**ACTIVITY:**
Working from the records below, repeat exactly the lines starting at the line that contains "All numbers below" and ending at the line that contains "All energies are", inclusive.

•••••

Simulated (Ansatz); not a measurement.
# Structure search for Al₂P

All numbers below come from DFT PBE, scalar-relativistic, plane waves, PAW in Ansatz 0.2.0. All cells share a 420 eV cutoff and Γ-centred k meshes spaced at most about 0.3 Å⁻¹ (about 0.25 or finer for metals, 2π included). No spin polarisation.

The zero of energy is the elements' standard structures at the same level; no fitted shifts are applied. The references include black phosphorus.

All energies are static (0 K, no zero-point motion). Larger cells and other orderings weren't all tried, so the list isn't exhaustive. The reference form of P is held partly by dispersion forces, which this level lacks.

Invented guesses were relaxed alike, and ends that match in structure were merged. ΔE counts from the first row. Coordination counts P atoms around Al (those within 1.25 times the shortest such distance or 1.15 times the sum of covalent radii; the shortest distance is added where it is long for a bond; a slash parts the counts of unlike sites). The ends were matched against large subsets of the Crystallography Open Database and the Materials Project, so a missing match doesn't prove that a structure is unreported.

•••••

**RESPONSE BOX:**
All numbers below come from DFT PBE, scalar-relativistic, plane waves, PAW in Ansatz 0.2.0. All cells share a 420 eV cutoff and Γ-centred k meshes spaced at most about 0.3 Å⁻¹ (about 0.25 or finer for metals, 2π included). No spin polarisation.

The zero of energy is the elements' standard structures at the same level; no fitted shifts are applied. The references include black phosphorus.

All energies are static (0 K, no zero-point motion). Larger cells and other orderings weren't all tried, so the list isn't exhaustive. The reference form of P is held partly by dispersion forces, which this level lacks.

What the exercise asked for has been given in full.